_ _ _ _ _ _ _

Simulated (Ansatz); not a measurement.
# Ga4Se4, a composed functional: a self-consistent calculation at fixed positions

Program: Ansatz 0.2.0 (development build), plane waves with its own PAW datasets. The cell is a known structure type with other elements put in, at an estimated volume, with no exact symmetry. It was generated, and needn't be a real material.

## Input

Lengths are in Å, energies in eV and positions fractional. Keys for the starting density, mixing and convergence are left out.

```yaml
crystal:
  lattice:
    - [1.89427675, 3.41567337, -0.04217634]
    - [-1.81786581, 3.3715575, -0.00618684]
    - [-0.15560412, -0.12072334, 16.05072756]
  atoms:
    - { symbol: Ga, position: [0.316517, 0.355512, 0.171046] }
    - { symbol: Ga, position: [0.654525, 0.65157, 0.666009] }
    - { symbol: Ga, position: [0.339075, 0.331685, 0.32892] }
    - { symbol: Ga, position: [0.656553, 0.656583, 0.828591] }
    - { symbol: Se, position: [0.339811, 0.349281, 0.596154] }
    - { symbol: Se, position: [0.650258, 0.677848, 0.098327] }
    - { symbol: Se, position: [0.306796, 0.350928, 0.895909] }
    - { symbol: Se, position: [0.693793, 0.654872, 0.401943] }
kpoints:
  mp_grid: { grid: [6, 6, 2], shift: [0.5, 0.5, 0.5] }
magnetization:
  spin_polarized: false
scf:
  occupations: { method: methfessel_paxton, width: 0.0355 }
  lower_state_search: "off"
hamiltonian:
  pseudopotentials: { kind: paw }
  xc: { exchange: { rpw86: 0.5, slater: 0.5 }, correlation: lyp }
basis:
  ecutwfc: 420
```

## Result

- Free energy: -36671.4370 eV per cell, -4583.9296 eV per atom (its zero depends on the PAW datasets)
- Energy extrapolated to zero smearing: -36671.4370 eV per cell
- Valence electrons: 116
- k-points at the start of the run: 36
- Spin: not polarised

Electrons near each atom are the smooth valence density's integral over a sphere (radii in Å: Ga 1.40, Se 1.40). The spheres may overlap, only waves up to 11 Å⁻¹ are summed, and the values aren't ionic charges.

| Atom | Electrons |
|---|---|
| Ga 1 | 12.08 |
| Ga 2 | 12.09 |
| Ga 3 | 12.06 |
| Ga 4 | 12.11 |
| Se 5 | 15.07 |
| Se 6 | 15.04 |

_ _ _ _ _ _ _

Brief: Copy the stretch of the records above that runs from the line with "- k-points at the start of the run: 36" through the line with "5 | 15.07 |". Both end lines belong in the copy, and nothing else does.

Answer box:
- k-points at the start of the run: 36
- Spin: not polarised

Electrons near each atom are the smooth valence density's integral over a sphere (radii in Å: Ga 1.40, Se 1.40). The spheres may overlap, only waves up to 11 Å⁻¹ are summed, and the values aren't ionic charges.

| Atom | Electrons |
|---|---|
| Ga 1 | 12.08 |
| Ga 2 | 12.09 |
| Ga 3 | 12.06 |
| Ga 4 | 12.11 |
| Se 5 | 15.07 |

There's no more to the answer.